━━━━━ Dataset excerpts ━━━━━

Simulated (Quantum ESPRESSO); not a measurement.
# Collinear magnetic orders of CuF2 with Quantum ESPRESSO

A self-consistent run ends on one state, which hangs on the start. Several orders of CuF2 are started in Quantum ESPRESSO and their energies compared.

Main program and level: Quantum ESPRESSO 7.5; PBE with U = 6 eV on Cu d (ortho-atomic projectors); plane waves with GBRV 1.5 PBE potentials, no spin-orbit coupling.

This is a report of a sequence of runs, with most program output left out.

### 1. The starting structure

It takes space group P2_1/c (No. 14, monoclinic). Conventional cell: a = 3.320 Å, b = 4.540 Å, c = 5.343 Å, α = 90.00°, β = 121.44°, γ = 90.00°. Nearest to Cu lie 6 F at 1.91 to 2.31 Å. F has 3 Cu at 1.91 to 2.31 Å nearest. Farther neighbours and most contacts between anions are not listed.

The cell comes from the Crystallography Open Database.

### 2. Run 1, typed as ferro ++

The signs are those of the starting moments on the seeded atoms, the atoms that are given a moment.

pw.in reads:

━━━━━

Task item:
Return exactly, please, the lines of the material from the first one down to and including the line where "A self-consistent run" appears.

Worked solution:
Simulated (Quantum ESPRESSO); not a measurement.
# Collinear magnetic orders of CuF2 with Quantum ESPRESSO

A self-consistent run ends on one state, which hangs on the start. Several orders of CuF2 are started in Quantum ESPRESSO and their energies compared.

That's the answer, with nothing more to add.